*** Block opens ***
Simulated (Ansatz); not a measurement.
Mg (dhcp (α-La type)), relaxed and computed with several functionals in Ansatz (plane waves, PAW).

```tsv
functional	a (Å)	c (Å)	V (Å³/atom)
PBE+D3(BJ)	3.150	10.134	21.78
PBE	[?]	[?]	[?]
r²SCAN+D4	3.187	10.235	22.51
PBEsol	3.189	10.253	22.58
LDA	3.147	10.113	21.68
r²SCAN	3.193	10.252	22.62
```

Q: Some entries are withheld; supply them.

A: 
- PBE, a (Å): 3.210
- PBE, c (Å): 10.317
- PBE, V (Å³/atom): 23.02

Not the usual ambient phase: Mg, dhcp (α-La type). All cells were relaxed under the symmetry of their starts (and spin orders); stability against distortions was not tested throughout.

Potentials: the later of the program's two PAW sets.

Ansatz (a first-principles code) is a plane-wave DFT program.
*** Block closes ***

__WORK TASK__
Nothing should be returned except the lines from the first line of the data above through the line with "- PBE, V (Å³/atom): 23.02", each one exact.

__TASK RESULT__
Simulated (Ansatz); not a measurement.
Mg (dhcp (α-La type)), relaxed and computed with several functionals in Ansatz (plane waves, PAW).

```tsv
functional	a (Å)	c (Å)	V (Å³/atom)
PBE+D3(BJ)	3.150	10.134	21.78
PBE	[?]	[?]	[?]
r²SCAN+D4	3.187	10.235	22.51
PBEsol	3.189	10.253	22.58
LDA	3.147	10.113	21.68
r²SCAN	3.193	10.252	22.62
```

Q: Some entries are withheld; supply them.

A: 
- PBE, a (Å): 3.210
- PBE, c (Å): 10.317
- PBE, V (Å³/atom): 23.02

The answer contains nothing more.